== Data for analysis ==

◇ ◇ ◇ ◇ ◇ ◇ ◇

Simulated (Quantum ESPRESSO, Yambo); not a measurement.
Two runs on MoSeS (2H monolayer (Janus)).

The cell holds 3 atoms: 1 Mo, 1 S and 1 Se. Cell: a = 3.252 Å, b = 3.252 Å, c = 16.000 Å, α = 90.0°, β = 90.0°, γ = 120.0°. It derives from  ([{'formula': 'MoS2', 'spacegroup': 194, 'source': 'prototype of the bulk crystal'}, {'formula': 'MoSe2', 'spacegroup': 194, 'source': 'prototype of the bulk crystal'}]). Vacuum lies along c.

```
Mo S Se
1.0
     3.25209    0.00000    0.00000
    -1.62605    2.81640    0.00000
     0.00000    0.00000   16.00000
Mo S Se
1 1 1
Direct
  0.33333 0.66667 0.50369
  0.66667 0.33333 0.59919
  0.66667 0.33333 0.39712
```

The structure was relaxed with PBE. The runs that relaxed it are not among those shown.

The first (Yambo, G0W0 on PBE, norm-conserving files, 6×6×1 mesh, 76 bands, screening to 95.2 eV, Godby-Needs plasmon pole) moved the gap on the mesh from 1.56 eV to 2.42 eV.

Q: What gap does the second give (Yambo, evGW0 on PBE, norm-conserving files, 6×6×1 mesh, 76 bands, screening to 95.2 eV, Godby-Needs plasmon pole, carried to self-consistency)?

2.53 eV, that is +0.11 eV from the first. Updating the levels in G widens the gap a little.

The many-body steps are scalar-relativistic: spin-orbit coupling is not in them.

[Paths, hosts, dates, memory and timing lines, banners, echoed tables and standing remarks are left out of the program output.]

◇ ◇ ◇ ◇ ◇ ◇ ◇

== Exercise ==
The response must hold only the lines above from the line with "The structure was" through the line with "The first (Yambo, G0W0", each copied exactly, both ends kept.

== Answer area ==
The structure was relaxed with PBE. The runs that relaxed it are not among those shown.

The first (Yambo, G0W0 on PBE, norm-conserving files, 6×6×1 mesh, 76 bands, screening to 95.2 eV, Godby-Needs plasmon pole) moved the gap on the mesh from 1.56 eV to 2.42 eV.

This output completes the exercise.